DATA SHOWN below:
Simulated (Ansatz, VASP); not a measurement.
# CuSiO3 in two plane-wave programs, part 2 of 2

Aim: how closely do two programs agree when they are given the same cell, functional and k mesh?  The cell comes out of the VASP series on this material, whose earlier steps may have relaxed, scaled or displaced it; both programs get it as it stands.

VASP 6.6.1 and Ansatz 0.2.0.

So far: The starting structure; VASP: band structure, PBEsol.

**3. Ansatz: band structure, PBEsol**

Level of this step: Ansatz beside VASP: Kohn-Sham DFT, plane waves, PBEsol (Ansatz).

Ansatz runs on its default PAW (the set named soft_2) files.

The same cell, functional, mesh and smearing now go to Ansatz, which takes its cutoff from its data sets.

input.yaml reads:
End of DATA SHOWN.

WORK ITEM → Word for word, print every line above.

SOLUTION →
Simulated (Ansatz, VASP); not a measurement.
# CuSiO3 in two plane-wave programs, part 2 of 2

Aim: how closely do two programs agree when they are given the same cell, functional and k mesh?  The cell comes out of the VASP series on this material, whose earlier steps may have relaxed, scaled or displaced it; both programs get it as it stands.

VASP 6.6.1 and Ansatz 0.2.0.

So far: The starting structure; VASP: band structure, PBEsol.

**3. Ansatz: band structure, PBEsol**

Level of this step: Ansatz beside VASP: Kohn-Sham DFT, plane waves, PBEsol (Ansatz).

Ansatz runs on its default PAW (the set named soft_2) files.

The same cell, functional, mesh and smearing now go to Ansatz, which takes its cutoff from its data sets.

input.yaml reads:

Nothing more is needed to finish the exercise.